**Information**
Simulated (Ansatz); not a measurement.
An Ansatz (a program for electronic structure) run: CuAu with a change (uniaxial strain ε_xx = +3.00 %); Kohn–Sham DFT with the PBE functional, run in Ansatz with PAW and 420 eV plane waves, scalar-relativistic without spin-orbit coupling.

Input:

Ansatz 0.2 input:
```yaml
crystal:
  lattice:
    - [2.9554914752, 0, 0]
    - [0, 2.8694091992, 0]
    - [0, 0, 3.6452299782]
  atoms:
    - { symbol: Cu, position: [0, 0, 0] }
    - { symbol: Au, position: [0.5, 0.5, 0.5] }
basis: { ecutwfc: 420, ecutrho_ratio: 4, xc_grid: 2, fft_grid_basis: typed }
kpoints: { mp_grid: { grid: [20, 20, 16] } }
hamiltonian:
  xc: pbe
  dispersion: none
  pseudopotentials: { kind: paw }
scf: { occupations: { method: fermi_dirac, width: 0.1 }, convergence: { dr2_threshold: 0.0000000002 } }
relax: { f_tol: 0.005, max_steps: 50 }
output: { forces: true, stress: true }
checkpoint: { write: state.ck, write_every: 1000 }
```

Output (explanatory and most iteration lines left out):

**Work item**
When you answer, output each line of the data exactly as given, from its first line up to and including the one with "An Ansatz (a".

**Task output**
Simulated (Ansatz); not a measurement.
An Ansatz (a program for electronic structure) run: CuAu with a change (uniaxial strain ε_xx = +3.00 %); Kohn–Sham DFT with the PBE functional, run in Ansatz with PAW and 420 eV plane waves, scalar-relativistic without spin-orbit coupling.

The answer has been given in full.